▶ [Assignment]:
Repeat the records below line by line, exactly, finishing on the line that contains "The distribution is".

─── Provided material ───

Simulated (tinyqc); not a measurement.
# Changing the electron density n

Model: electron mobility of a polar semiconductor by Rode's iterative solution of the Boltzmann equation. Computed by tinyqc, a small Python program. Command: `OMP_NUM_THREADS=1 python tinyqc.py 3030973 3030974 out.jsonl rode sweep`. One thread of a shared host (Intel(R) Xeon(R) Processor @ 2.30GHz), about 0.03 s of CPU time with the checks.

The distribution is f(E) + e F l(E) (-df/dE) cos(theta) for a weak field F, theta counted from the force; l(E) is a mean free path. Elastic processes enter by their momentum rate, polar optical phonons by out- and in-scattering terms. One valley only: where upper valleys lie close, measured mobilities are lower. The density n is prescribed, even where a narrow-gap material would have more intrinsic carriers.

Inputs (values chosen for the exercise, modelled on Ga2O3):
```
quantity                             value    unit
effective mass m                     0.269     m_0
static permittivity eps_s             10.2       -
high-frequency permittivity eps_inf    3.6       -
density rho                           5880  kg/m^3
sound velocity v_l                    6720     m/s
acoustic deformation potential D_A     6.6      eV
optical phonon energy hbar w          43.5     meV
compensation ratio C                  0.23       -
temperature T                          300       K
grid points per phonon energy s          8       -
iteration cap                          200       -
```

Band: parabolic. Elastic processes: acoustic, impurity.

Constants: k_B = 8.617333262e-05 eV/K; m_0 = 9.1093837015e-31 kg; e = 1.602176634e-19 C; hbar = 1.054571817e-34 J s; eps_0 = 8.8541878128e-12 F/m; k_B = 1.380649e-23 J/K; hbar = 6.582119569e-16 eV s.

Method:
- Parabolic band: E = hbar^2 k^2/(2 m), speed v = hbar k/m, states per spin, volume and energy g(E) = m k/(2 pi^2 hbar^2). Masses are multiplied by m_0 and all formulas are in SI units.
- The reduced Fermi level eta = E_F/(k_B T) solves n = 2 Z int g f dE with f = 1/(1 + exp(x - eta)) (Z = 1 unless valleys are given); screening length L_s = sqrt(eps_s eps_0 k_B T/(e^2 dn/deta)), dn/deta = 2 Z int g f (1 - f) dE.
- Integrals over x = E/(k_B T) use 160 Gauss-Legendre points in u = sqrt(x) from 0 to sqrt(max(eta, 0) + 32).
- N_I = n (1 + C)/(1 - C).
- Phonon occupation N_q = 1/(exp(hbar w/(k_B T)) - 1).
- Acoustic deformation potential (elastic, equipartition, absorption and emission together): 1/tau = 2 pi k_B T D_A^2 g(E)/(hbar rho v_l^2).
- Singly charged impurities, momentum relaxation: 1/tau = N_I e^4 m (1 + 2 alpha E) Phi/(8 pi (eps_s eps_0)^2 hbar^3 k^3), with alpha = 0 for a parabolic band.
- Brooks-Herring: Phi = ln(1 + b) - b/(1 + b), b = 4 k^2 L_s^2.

───

▶ [Answer section]:
Simulated (tinyqc); not a measurement.
# Changing the electron density n

Model: electron mobility of a polar semiconductor by Rode's iterative solution of the Boltzmann equation. Computed by tinyqc, a small Python program. Command: `OMP_NUM_THREADS=1 python tinyqc.py 3030973 3030974 out.jsonl rode sweep`. One thread of a shared host (Intel(R) Xeon(R) Processor @ 2.30GHz), about 0.03 s of CPU time with the checks.

The distribution is f(E) + e F l(E) (-df/dE) cos(theta) for a weak field F, theta counted from the force; l(E) is a mean free path. Elastic processes enter by their momentum rate, polar optical phonons by out- and in-scattering terms. One valley only: where upper valleys lie close, measured mobilities are lower. The density n is prescribed, even where a narrow-gap material would have more intrinsic carriers.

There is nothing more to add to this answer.